ASSIGNMENT: Repeat the entries below exactly. Begin with the first line and end with the line that contains "O atoms on one".

+++ EXTRACTED RECORDS

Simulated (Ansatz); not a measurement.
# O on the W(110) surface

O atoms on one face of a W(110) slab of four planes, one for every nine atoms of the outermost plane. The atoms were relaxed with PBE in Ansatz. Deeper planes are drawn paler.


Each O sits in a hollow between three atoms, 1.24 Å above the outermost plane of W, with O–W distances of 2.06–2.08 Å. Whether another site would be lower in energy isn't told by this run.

++++++

RESPONSE:
Simulated (Ansatz); not a measurement.
# O on the W(110) surface

O atoms on one face of a W(110) slab of four planes, one for every nine atoms of the outermost plane. The atoms were relaxed with PBE in Ansatz. Deeper planes are drawn paler.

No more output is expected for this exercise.